_Work item_
All entries are to be repeated exactly as shown below.

★ ★ ★ ★ ★
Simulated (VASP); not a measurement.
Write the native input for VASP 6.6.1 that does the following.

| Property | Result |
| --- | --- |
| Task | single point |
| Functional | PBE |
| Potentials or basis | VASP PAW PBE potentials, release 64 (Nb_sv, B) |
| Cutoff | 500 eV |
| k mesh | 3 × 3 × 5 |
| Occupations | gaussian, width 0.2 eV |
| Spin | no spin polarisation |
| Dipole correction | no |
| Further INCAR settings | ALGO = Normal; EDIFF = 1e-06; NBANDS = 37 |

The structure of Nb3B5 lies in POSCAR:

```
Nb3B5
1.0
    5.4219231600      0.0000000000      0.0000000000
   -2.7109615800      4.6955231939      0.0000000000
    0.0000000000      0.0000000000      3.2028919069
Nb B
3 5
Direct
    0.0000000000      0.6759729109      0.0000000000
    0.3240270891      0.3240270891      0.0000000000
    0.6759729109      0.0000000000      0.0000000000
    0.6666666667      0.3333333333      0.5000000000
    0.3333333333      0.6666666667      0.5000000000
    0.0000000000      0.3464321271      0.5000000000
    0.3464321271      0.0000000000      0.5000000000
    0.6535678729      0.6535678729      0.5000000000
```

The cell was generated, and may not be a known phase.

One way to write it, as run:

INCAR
★ ★ ★ ★ ★

_Worked solution_
Simulated (VASP); not a measurement.
Write the native input for VASP 6.6.1 that does the following.

| Property | Result |
| --- | --- |
| Task | single point |
| Functional | PBE |
| Potentials or basis | VASP PAW PBE potentials, release 64 (Nb_sv, B) |
| Cutoff | 500 eV |
| k mesh | 3 × 3 × 5 |
| Occupations | gaussian, width 0.2 eV |
| Spin | no spin polarisation |
| Dipole correction | no |
| Further INCAR settings | ALGO = Normal; EDIFF = 1e-06; NBANDS = 37 |

The structure of Nb3B5 lies in POSCAR:

```
Nb3B5
1.0
    5.4219231600      0.0000000000      0.0000000000
   -2.7109615800      4.6955231939      0.0000000000
    0.0000000000      0.0000000000      3.2028919069
Nb B
3 5
Direct
    0.0000000000      0.6759729109      0.0000000000
    0.3240270891      0.3240270891      0.0000000000
    0.6759729109      0.0000000000      0.0000000000
    0.6666666667      0.3333333333      0.5000000000
    0.3333333333      0.6666666667      0.5000000000
    0.0000000000      0.3464321271      0.5000000000
    0.3464321271      0.0000000000      0.5000000000
    0.6535678729      0.6535678729      0.5000000000
```

The cell was generated, and may not be a known phase.

One way to write it, as run:

INCAR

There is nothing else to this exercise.